[Start of Attachment]

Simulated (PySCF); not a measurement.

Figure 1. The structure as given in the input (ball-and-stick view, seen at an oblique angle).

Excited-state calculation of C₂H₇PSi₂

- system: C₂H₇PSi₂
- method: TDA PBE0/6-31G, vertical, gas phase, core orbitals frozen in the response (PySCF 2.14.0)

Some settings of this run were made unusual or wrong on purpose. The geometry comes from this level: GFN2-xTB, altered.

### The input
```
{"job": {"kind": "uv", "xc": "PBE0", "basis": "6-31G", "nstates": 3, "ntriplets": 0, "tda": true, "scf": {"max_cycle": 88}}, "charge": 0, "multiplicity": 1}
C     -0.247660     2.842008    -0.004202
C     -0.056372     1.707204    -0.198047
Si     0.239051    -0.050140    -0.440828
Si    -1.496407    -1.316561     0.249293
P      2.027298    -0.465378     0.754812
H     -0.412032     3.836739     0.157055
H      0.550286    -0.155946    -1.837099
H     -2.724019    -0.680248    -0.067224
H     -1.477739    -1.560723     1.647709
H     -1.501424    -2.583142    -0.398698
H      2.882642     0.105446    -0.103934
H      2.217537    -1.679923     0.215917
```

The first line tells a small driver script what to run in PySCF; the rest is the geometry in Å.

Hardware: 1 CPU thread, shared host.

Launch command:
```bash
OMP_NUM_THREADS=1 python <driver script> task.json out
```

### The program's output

[End of Attachment]

■ **Work order**
Everything from the first line above up to and including the line that contains "- method: TDA" should be printed exactly; please print only that.

■ **Result**
Simulated (PySCF); not a measurement.

Figure 1. The structure as given in the input (ball-and-stick view, seen at an oblique angle).

Excited-state calculation of C₂H₇PSi₂

- system: C₂H₇PSi₂
- method: TDA PBE0/6-31G, vertical, gas phase, core orbitals frozen in the response (PySCF 2.14.0)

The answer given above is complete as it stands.